TASK ITEM »
Each line below should be copied exactly as it stands.

————

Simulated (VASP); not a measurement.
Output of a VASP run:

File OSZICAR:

————

WRITTEN ANSWER »
Simulated (VASP); not a measurement.
Output of a VASP run:

File OSZICAR:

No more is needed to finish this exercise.